> _Data under study_
= = = =

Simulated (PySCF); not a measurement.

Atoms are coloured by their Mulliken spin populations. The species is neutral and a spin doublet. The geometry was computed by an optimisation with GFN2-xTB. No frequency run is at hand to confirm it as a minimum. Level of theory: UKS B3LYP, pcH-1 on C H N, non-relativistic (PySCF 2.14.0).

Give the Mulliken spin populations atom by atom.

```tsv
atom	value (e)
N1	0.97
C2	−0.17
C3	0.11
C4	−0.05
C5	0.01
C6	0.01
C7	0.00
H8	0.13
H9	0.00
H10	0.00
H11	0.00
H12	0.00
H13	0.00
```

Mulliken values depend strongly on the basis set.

= = = =

> _Work order_
Whatever appears in the records must be returned exactly.

> _Written solution_
Simulated (PySCF); not a measurement.

Atoms are coloured by their Mulliken spin populations. The species is neutral and a spin doublet. The geometry was computed by an optimisation with GFN2-xTB. No frequency run is at hand to confirm it as a minimum. Level of theory: UKS B3LYP, pcH-1 on C H N, non-relativistic (PySCF 2.14.0).

Give the Mulliken spin populations atom by atom.

```tsv
atom	value (e)
N1	0.97
C2	−0.17
C3	0.11
C4	−0.05
C5	0.01
C6	0.01
C7	0.00
H8	0.13
H9	0.00
H10	0.00
H11	0.00
H12	0.00
H13	0.00
```

Mulliken values depend strongly on the basis set.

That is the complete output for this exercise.